ASSIGNED TASK - Output exactly the first line of the listing and each line after it, through the line that contains "Base system: BeSe"; add nothing else.

=== Begin Enclosure ===

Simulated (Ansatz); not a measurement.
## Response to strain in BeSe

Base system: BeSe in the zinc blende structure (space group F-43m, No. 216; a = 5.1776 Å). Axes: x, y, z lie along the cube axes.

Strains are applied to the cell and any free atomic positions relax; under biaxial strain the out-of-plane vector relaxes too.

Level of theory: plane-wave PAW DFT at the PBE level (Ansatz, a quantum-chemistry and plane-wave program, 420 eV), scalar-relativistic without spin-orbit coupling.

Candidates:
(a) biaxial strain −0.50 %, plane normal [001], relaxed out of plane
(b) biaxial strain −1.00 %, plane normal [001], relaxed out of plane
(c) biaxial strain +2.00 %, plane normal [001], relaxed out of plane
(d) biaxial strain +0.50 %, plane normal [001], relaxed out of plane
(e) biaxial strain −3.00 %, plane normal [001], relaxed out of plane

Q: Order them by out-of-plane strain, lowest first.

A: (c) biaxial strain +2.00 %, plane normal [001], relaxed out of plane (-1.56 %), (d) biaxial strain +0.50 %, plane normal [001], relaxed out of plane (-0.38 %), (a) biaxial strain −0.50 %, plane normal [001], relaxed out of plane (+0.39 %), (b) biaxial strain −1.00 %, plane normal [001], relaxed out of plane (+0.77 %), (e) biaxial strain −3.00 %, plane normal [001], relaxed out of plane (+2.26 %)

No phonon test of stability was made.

=== End Enclosure ===

TASK RESPONSE -
Simulated (Ansatz); not a measurement.
## Response to strain in BeSe

Base system: BeSe in the zinc blende structure (space group F-43m, No. 216; a = 5.1776 Å). Axes: x, y, z lie along the cube axes.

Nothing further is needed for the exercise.